=== Task item ===
Set down each entry exactly as it stands, without altering a single character.

=== Data shown ===
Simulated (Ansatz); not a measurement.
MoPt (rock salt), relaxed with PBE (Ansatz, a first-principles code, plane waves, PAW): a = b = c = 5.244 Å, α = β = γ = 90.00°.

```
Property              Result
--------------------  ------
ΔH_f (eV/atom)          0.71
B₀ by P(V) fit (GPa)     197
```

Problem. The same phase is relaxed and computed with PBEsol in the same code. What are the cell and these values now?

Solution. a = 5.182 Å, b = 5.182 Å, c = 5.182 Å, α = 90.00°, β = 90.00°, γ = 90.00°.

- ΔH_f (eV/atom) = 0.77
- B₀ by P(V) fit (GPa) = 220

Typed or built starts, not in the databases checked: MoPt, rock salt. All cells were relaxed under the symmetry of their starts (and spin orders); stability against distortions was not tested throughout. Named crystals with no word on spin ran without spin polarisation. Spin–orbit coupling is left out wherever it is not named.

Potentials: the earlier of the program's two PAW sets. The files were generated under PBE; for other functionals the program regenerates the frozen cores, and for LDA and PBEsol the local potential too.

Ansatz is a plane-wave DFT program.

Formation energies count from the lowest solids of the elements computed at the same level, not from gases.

=== Exercise output ===
Simulated (Ansatz); not a measurement.
MoPt (rock salt), relaxed with PBE (Ansatz, a first-principles code, plane waves, PAW): a = b = c = 5.244 Å, α = β = γ = 90.00°.

```
Property              Result
--------------------  ------
ΔH_f (eV/atom)          0.71
B₀ by P(V) fit (GPa)     197
```

Problem. The same phase is relaxed and computed with PBEsol in the same code. What are the cell and these values now?

Solution. a = 5.182 Å, b = 5.182 Å, c = 5.182 Å, α = 90.00°, β = 90.00°, γ = 90.00°.

- ΔH_f (eV/atom) = 0.77
- B₀ by P(V) fit (GPa) = 220

Typed or built starts, not in the databases checked: MoPt, rock salt. All cells were relaxed under the symmetry of their starts (and spin orders); stability against distortions was not tested throughout. Named crystals with no word on spin ran without spin polarisation. Spin–orbit coupling is left out wherever it is not named.

Potentials: the earlier of the program's two PAW sets. The files were generated under PBE; for other functionals the program regenerates the frozen cores, and for LDA and PBEsol the local potential too.

Ansatz is a plane-wave DFT program.

Formation energies count from the lowest solids of the elements computed at the same level, not from gases.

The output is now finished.